▶ **BRIEF**
From the records below, transcribe exactly the lines that begin at the line with "- k-points at the start of the run: 63" and end at the line with "2.48 | 1.71 |", both included.

****************

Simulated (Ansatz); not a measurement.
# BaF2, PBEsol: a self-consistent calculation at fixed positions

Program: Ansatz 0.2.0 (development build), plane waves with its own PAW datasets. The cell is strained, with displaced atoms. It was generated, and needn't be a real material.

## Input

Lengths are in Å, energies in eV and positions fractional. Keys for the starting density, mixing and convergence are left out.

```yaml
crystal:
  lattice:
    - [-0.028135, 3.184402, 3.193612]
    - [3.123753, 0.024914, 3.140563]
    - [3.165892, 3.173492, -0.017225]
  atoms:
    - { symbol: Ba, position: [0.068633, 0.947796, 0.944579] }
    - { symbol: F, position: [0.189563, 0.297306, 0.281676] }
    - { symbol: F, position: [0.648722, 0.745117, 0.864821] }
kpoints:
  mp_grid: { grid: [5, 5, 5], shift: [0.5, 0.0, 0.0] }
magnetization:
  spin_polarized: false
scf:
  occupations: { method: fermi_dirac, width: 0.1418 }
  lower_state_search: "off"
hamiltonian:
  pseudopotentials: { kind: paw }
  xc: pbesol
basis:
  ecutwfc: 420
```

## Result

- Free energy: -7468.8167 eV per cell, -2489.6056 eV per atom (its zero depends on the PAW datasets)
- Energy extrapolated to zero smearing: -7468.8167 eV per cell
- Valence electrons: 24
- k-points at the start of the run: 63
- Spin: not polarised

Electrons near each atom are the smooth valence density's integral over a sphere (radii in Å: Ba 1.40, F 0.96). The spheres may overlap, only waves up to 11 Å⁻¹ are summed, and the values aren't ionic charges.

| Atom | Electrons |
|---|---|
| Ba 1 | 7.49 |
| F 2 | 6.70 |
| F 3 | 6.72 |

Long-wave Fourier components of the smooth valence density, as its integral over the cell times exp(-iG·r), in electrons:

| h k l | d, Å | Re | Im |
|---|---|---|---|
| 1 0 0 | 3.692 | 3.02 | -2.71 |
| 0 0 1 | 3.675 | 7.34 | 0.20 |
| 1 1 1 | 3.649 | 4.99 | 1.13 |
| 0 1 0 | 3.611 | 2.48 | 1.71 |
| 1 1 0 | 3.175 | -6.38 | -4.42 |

****************

▶ **EXPECTED ANSWER**
- k-points at the start of the run: 63
- Spin: not polarised

Electrons near each atom are the smooth valence density's integral over a sphere (radii in Å: Ba 1.40, F 0.96). The spheres may overlap, only waves up to 11 Å⁻¹ are summed, and the values aren't ionic charges.

| Atom | Electrons |
|---|---|
| Ba 1 | 7.49 |
| F 2 | 6.70 |
| F 3 | 6.72 |

Long-wave Fourier components of the smooth valence density, as its integral over the cell times exp(-iG·r), in electrons:

| h k l | d, Å | Re | Im |
|---|---|---|---|
| 1 0 0 | 3.692 | 3.02 | -2.71 |
| 0 0 1 | 3.675 | 7.34 | 0.20 |
| 1 1 1 | 3.649 | 4.99 | 1.13 |
| 0 1 0 | 3.611 | 2.48 | 1.71 |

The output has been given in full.